[[ Data provided, beginning ]]

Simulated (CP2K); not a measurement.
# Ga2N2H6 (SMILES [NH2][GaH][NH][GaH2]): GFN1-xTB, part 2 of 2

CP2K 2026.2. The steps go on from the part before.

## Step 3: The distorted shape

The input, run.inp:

[[ Data provided, end ]]

* Task item
Write the entries out again verbatim, every one of them.

* Your solution
Simulated (CP2K); not a measurement.
# Ga2N2H6 (SMILES [NH2][GaH][NH][GaH2]): GFN1-xTB, part 2 of 2

CP2K 2026.2. The steps go on from the part before.

## Step 3: The distorted shape

The input, run.inp:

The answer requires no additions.